• _RAW DATA_:
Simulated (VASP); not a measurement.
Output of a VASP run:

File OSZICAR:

• _WORK REQUEST_:
Copy all the entries verbatim.

• _RESPONSE BOX_:
Simulated (VASP); not a measurement.
Output of a VASP run:

File OSZICAR:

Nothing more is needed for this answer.